Dataset records -

=== Section Start ===

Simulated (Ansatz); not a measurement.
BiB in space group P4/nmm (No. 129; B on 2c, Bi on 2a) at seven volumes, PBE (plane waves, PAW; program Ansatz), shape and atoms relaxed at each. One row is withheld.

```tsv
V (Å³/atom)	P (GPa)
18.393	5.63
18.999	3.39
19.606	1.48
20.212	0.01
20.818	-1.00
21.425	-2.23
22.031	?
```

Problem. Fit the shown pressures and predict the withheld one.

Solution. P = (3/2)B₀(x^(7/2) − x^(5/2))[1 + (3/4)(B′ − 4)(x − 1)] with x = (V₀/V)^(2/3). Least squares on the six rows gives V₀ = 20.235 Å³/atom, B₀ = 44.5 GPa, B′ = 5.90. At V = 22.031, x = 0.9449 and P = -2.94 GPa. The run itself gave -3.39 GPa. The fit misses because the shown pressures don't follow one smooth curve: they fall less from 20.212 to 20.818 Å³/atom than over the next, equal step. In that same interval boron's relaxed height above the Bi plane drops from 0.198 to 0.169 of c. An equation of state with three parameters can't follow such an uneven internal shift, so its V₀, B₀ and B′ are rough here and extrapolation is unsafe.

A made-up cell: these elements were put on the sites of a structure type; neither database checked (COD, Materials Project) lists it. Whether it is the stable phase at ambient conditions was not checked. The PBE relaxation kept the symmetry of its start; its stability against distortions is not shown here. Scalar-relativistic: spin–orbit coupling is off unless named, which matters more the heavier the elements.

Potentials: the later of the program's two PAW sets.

=== Section End ===

Action item - Set down the lines above as they stand, starting with the first line and ending with the line that contains "Problem. Fit the".

Exercise response -
Simulated (Ansatz); not a measurement.
BiB in space group P4/nmm (No. 129; B on 2c, Bi on 2a) at seven volumes, PBE (plane waves, PAW; program Ansatz), shape and atoms relaxed at each. One row is withheld.

```tsv
V (Å³/atom)	P (GPa)
18.393	5.63
18.999	3.39
19.606	1.48
20.212	0.01
20.818	-1.00
21.425	-2.23
22.031	?
```

Problem. Fit the shown pressures and predict the withheld one.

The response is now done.